┌──

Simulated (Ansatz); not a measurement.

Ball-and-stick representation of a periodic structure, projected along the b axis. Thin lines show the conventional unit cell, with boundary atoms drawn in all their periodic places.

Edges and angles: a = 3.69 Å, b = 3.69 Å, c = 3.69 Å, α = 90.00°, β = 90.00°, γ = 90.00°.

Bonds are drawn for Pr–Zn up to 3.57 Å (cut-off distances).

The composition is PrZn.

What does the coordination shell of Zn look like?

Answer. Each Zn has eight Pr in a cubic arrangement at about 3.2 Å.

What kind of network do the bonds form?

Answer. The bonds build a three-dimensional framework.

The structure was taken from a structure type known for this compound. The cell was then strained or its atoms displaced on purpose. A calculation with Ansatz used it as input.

└──

*WORK REQUEST*
Reproduce the material above in full, exactly.

*RESPONSE AREA*
Simulated (Ansatz); not a measurement.

Ball-and-stick representation of a periodic structure, projected along the b axis. Thin lines show the conventional unit cell, with boundary atoms drawn in all their periodic places.

Edges and angles: a = 3.69 Å, b = 3.69 Å, c = 3.69 Å, α = 90.00°, β = 90.00°, γ = 90.00°.

Bonds are drawn for Pr–Zn up to 3.57 Å (cut-off distances).

The composition is PrZn.

What does the coordination shell of Zn look like?

Answer. Each Zn has eight Pr in a cubic arrangement at about 3.2 Å.

What kind of network do the bonds form?

Answer. The bonds build a three-dimensional framework.

The structure was taken from a structure type known for this compound. The cell was then strained or its atoms displaced on purpose. A calculation with Ansatz used it as input.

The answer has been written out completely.